+--

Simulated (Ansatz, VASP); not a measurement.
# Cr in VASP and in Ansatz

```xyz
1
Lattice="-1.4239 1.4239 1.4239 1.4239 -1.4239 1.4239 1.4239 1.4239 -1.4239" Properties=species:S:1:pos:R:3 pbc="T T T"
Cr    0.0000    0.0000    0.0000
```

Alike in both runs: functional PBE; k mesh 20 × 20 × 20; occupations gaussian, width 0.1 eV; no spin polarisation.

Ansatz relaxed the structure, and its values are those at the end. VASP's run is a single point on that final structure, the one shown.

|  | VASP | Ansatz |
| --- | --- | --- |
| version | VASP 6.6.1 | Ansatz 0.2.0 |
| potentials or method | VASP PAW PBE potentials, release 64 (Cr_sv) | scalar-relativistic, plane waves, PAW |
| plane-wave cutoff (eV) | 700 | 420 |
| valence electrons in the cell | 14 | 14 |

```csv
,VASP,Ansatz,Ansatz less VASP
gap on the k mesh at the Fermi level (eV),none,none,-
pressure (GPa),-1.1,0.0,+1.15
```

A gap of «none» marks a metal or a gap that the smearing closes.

+--

Within the data above, the lines from the one with "# Cr in VASP and in Ansatz" to the one with "Alike in both" must be repeated exactly; no other line belongs in the answer.

# Cr in VASP and in Ansatz

```xyz
1
Lattice="-1.4239 1.4239 1.4239 1.4239 -1.4239 1.4239 1.4239 1.4239 -1.4239" Properties=species:S:1:pos:R:3 pbc="T T T"
Cr    0.0000    0.0000    0.0000
```

Alike in both runs: functional PBE; k mesh 20 × 20 × 20; occupations gaussian, width 0.1 eV; no spin polarisation.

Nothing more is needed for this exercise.